Start of DATA RECORDS

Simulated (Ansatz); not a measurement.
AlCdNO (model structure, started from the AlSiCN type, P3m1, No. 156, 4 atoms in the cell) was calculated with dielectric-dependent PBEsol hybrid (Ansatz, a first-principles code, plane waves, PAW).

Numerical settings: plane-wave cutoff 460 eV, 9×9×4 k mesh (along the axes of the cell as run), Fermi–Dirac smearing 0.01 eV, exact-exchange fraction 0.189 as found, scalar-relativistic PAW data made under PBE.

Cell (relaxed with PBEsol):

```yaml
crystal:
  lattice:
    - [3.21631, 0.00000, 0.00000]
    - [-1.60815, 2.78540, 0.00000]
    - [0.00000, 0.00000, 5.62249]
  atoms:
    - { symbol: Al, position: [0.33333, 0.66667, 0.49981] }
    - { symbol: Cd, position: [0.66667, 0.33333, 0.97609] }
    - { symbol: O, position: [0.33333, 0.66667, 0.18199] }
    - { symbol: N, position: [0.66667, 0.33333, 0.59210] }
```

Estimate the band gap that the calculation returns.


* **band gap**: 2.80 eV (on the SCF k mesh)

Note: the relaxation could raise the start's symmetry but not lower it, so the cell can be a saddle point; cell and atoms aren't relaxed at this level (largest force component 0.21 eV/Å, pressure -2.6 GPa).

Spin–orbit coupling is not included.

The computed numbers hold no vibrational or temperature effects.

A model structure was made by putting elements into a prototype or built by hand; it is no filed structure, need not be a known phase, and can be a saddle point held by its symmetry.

End of DATA RECORDS

**BRIEF**
From the first entry above to the last, repeat everything exactly.

**YOUR SOLUTION**
Simulated (Ansatz); not a measurement.
AlCdNO (model structure, started from the AlSiCN type, P3m1, No. 156, 4 atoms in the cell) was calculated with dielectric-dependent PBEsol hybrid (Ansatz, a first-principles code, plane waves, PAW).

Numerical settings: plane-wave cutoff 460 eV, 9×9×4 k mesh (along the axes of the cell as run), Fermi–Dirac smearing 0.01 eV, exact-exchange fraction 0.189 as found, scalar-relativistic PAW data made under PBE.

Cell (relaxed with PBEsol):

```yaml
crystal:
  lattice:
    - [3.21631, 0.00000, 0.00000]
    - [-1.60815, 2.78540, 0.00000]
    - [0.00000, 0.00000, 5.62249]
  atoms:
    - { symbol: Al, position: [0.33333, 0.66667, 0.49981] }
    - { symbol: Cd, position: [0.66667, 0.33333, 0.97609] }
    - { symbol: O, position: [0.33333, 0.66667, 0.18199] }
    - { symbol: N, position: [0.66667, 0.33333, 0.59210] }
```

Estimate the band gap that the calculation returns.


* **band gap**: 2.80 eV (on the SCF k mesh)

Note: the relaxation could raise the start's symmetry but not lower it, so the cell can be a saddle point; cell and atoms aren't relaxed at this level (largest force component 0.21 eV/Å, pressure -2.6 GPa).

Spin–orbit coupling is not included.

The computed numbers hold no vibrational or temperature effects.

A model structure was made by putting elements into a prototype or built by hand; it is no filed structure, need not be a known phase, and can be a saddle point held by its symmetry.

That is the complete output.